> [Task item]: Return the opening lines of the material, word for word. End with the line that contains "PySCF input for".

> [Listed records]:
****************************************

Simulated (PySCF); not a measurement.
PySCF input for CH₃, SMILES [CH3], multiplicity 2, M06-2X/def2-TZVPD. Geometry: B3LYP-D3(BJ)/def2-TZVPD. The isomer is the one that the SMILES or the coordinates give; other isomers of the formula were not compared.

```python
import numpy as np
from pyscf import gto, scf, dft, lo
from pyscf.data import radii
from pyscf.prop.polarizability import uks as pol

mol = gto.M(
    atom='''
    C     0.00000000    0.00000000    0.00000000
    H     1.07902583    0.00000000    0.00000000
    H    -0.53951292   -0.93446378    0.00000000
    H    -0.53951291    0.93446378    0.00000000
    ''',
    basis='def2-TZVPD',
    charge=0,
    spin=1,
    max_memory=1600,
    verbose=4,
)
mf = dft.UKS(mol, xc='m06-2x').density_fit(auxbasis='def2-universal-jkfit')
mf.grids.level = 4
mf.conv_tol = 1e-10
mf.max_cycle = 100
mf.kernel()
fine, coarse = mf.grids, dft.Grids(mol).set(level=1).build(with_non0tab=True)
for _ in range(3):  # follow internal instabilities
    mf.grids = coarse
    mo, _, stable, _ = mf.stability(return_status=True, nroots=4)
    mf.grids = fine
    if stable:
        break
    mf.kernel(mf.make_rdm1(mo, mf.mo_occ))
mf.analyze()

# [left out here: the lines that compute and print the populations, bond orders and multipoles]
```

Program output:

****************************************

> [Task result]:
Simulated (PySCF); not a measurement.
PySCF input for CH₃, SMILES [CH3], multiplicity 2, M06-2X/def2-TZVPD. Geometry: B3LYP-D3(BJ)/def2-TZVPD. The isomer is the one that the SMILES or the coordinates give; other isomers of the formula were not compared.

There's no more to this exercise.